## Action item
Starting at the first line of the records below, transcribe each line exactly, ending with the line that contains "### 1 The cell of the first run".

## Dataset excerpts
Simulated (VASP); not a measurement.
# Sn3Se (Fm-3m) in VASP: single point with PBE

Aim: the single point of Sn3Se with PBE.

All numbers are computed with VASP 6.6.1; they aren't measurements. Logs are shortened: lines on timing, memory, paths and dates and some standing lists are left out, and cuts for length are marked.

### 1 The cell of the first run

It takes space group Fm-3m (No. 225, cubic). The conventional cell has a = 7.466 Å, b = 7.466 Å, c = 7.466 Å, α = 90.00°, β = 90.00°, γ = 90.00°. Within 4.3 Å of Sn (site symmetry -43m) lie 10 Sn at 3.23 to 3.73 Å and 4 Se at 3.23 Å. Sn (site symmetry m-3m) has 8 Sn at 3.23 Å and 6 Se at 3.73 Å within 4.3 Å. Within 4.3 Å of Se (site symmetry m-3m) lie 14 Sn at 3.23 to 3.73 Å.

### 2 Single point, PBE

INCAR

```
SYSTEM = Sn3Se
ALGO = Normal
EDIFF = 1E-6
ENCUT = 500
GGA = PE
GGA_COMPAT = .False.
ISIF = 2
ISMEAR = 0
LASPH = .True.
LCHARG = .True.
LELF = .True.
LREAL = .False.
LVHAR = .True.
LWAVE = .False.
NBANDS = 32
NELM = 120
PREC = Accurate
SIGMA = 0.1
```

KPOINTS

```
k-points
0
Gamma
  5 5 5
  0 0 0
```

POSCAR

## Written answer
Simulated (VASP); not a measurement.
# Sn3Se (Fm-3m) in VASP: single point with PBE

Aim: the single point of Sn3Se with PBE.

All numbers are computed with VASP 6.6.1; they aren't measurements. Logs are shortened: lines on timing, memory, paths and dates and some standing lists are left out, and cuts for length are marked.

### 1 The cell of the first run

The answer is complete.